▸ MATERIAL SHOWN
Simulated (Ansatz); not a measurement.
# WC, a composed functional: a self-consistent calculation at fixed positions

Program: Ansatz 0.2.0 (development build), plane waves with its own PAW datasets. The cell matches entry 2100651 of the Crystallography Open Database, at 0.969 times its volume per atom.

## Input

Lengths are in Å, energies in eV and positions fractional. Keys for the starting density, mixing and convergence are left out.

▸ WORK ITEM
From the listing above, reproduce all the lines exactly.

▸ ANSWER BOX
Simulated (Ansatz); not a measurement.
# WC, a composed functional: a self-consistent calculation at fixed positions

Program: Ansatz 0.2.0 (development build), plane waves with its own PAW datasets. The cell matches entry 2100651 of the Crystallography Open Database, at 0.969 times its volume per atom.

## Input

Lengths are in Å, energies in eV and positions fractional. Keys for the starting density, mixing and convergence are left out.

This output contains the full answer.